TASK ITEM
Start at the line with "-3.909 | 7 |" in the records below, stop at the line with "-2.458 | 84 |", and return every line in that span exactly, the two end lines included.

SUPPLIED ENTRIES
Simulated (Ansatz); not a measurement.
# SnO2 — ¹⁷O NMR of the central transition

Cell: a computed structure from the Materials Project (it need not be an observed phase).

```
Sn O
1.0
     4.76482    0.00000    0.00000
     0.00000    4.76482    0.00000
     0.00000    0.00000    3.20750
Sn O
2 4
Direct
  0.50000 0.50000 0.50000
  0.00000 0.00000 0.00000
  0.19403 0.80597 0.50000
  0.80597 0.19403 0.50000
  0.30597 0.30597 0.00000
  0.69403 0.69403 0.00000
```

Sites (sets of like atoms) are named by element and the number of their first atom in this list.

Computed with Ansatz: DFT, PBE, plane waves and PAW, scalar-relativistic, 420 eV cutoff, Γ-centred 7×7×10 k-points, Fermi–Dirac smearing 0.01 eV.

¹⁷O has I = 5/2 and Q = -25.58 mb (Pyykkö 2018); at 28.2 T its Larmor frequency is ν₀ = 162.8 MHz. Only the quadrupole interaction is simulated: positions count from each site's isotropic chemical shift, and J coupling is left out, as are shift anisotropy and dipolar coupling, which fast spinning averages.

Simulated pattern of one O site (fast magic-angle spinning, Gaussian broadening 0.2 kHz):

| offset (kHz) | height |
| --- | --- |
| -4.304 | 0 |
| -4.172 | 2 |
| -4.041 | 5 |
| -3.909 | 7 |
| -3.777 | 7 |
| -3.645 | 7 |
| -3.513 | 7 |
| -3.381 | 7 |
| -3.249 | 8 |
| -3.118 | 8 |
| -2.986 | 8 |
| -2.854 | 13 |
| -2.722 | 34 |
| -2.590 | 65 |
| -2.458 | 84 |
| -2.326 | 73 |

ANSWER SECTION
| -3.909 | 7 |
| -3.777 | 7 |
| -3.645 | 7 |
| -3.513 | 7 |
| -3.381 | 7 |
| -3.249 | 8 |
| -3.118 | 8 |
| -2.986 | 8 |
| -2.854 | 13 |
| -2.722 | 34 |
| -2.590 | 65 |
| -2.458 | 84 |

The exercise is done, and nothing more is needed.